[WORK ITEM] Repeat the entire listing exactly as written.

[DATA EXTRACT]
○ ○ ○ ○
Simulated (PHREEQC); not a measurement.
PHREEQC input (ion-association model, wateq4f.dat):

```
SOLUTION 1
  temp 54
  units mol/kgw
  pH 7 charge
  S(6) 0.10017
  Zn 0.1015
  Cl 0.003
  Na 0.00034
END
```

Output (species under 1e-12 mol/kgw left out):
○ ○ ○ ○

[TASK ANSWER]
Simulated (PHREEQC); not a measurement.
PHREEQC input (ion-association model, wateq4f.dat):

```
SOLUTION 1
  temp 54
  units mol/kgw
  pH 7 charge
  S(6) 0.10017
  Zn 0.1015
  Cl 0.003
  Na 0.00034
END
```

Output (species under 1e-12 mol/kgw left out):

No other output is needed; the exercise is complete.